== Input data ==

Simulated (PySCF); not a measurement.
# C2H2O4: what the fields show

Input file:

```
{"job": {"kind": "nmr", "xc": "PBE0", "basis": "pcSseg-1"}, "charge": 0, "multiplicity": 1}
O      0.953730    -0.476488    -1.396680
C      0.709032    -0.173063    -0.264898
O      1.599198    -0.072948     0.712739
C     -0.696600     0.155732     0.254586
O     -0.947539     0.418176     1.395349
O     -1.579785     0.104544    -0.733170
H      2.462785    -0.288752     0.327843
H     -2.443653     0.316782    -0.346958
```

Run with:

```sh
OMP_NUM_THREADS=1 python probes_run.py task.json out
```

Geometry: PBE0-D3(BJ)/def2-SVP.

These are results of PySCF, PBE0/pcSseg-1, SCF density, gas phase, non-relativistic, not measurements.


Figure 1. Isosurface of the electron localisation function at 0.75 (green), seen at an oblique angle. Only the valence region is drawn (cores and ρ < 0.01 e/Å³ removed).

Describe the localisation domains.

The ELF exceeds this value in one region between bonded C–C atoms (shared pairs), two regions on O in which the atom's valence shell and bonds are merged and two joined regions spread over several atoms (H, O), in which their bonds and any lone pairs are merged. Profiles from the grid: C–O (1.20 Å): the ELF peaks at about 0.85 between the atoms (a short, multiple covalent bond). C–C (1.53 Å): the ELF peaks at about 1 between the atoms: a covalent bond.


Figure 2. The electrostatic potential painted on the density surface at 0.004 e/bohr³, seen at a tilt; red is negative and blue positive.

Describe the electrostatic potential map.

===

Work item
The material above is to be transcribed in full, exactly as it stands.

Task answer
Simulated (PySCF); not a measurement.
# C2H2O4: what the fields show

Input file:

```
{"job": {"kind": "nmr", "xc": "PBE0", "basis": "pcSseg-1"}, "charge": 0, "multiplicity": 1}
O      0.953730    -0.476488    -1.396680
C      0.709032    -0.173063    -0.264898
O      1.599198    -0.072948     0.712739
C     -0.696600     0.155732     0.254586
O     -0.947539     0.418176     1.395349
O     -1.579785     0.104544    -0.733170
H      2.462785    -0.288752     0.327843
H     -2.443653     0.316782    -0.346958
```

Run with:

```sh
OMP_NUM_THREADS=1 python probes_run.py task.json out
```

Geometry: PBE0-D3(BJ)/def2-SVP.

These are results of PySCF, PBE0/pcSseg-1, SCF density, gas phase, non-relativistic, not measurements.


Figure 1. Isosurface of the electron localisation function at 0.75 (green), seen at an oblique angle. Only the valence region is drawn (cores and ρ < 0.01 e/Å³ removed).

Describe the localisation domains.

The ELF exceeds this value in one region between bonded C–C atoms (shared pairs), two regions on O in which the atom's valence shell and bonds are merged and two joined regions spread over several atoms (H, O), in which their bonds and any lone pairs are merged. Profiles from the grid: C–O (1.20 Å): the ELF peaks at about 0.85 between the atoms (a short, multiple covalent bond). C–C (1.53 Å): the ELF peaks at about 1 between the atoms: a covalent bond.


Figure 2. The electrostatic potential painted on the density surface at 0.004 e/bohr³, seen at a tilt; red is negative and blue positive.

Describe the electrostatic potential map.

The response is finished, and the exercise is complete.